* [REQUIRED ACTION] All records below are to be repeated precisely, with nothing added.

* [THE DATA]
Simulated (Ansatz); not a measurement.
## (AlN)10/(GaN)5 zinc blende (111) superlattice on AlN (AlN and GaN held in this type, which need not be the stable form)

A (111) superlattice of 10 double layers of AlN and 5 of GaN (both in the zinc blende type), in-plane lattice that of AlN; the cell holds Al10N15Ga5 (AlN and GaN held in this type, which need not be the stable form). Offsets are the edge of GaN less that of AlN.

* [YOUR RESPONSE]
Simulated (Ansatz); not a measurement.
## (AlN)10/(GaN)5 zinc blende (111) superlattice on AlN (AlN and GaN held in this type, which need not be the stable form)

A (111) superlattice of 10 double layers of AlN and 5 of GaN (both in the zinc blende type), in-plane lattice that of AlN; the cell holds Al10N15Ga5 (AlN and GaN held in this type, which need not be the stable form). Offsets are the edge of GaN less that of AlN.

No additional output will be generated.